Replicate the data exactly, every line included.

-- -- --

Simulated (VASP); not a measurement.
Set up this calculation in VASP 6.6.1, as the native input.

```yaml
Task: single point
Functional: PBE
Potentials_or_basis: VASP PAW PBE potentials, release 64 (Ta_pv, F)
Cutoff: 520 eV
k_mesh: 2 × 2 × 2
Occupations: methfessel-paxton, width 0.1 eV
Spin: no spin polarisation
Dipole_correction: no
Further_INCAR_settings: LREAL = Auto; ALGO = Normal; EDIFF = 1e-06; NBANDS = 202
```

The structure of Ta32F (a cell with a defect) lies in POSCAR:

-- -- --

### Response box
Simulated (VASP); not a measurement.
Set up this calculation in VASP 6.6.1, as the native input.

```yaml
Task: single point
Functional: PBE
Potentials_or_basis: VASP PAW PBE potentials, release 64 (Ta_pv, F)
Cutoff: 520 eV
k_mesh: 2 × 2 × 2
Occupations: methfessel-paxton, width 0.1 eV
Spin: no spin polarisation
Dipole_correction: no
Further_INCAR_settings: LREAL = Auto; ALGO = Normal; EDIFF = 1e-06; NBANDS = 202
```

The structure of Ta32F (a cell with a defect) lies in POSCAR:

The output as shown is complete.